§ **Exercise data**:
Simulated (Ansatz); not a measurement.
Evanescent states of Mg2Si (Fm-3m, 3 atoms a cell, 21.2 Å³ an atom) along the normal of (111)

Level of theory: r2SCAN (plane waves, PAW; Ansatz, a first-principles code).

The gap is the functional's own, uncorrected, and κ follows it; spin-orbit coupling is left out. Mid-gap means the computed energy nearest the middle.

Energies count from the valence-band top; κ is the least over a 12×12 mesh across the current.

§ **Work item**: Please output the listing above exactly, every line included.

§ **Answer space**:
Simulated (Ansatz); not a measurement.
Evanescent states of Mg2Si (Fm-3m, 3 atoms a cell, 21.2 Å³ an atom) along the normal of (111)

Level of theory: r2SCAN (plane waves, PAW; Ansatz, a first-principles code).

The gap is the functional's own, uncorrected, and κ follows it; spin-orbit coupling is left out. Mid-gap means the computed energy nearest the middle.

Energies count from the valence-band top; κ is the least over a 12×12 mesh across the current.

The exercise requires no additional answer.